**WORK INSTRUCTION**:
Retype the whole listing that follows, line for line.

★ ★ ★
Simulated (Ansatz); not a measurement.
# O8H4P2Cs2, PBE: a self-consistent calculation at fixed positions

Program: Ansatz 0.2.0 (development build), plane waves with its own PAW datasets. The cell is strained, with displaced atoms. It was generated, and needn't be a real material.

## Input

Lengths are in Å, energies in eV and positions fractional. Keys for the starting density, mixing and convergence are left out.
★ ★ ★

**SOLUTION**:
Simulated (Ansatz); not a measurement.
# O8H4P2Cs2, PBE: a self-consistent calculation at fixed positions

Program: Ansatz 0.2.0 (development build), plane waves with its own PAW datasets. The cell is strained, with displaced atoms. It was generated, and needn't be a real material.

## Input

Lengths are in Å, energies in eV and positions fractional. Keys for the starting density, mixing and convergence are left out.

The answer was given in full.